..........

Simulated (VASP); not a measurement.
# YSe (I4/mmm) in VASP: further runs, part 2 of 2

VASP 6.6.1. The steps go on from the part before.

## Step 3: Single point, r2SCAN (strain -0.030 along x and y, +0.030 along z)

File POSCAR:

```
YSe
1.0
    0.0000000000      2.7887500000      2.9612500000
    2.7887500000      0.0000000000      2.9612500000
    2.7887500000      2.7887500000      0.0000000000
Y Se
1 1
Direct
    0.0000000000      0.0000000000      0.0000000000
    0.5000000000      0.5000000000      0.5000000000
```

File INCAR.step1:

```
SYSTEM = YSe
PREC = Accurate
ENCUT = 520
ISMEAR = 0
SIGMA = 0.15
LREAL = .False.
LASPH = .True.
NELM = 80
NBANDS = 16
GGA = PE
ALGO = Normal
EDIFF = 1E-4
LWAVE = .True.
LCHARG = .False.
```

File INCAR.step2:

..........

Assignment: Extract the data in full. Keep it word for word.

Written reply:
Simulated (VASP); not a measurement.
# YSe (I4/mmm) in VASP: further runs, part 2 of 2

VASP 6.6.1. The steps go on from the part before.

## Step 3: Single point, r2SCAN (strain -0.030 along x and y, +0.030 along z)

File POSCAR:

```
YSe
1.0
    0.0000000000      2.7887500000      2.9612500000
    2.7887500000      0.0000000000      2.9612500000
    2.7887500000      2.7887500000      0.0000000000
Y Se
1 1
Direct
    0.0000000000      0.0000000000      0.0000000000
    0.5000000000      0.5000000000      0.5000000000
```

File INCAR.step1:

```
SYSTEM = YSe
PREC = Accurate
ENCUT = 520
ISMEAR = 0
SIGMA = 0.15
LREAL = .False.
LASPH = .True.
NELM = 80
NBANDS = 16
GGA = PE
ALGO = Normal
EDIFF = 1E-4
LWAVE = .True.
LCHARG = .False.
```

File INCAR.step2:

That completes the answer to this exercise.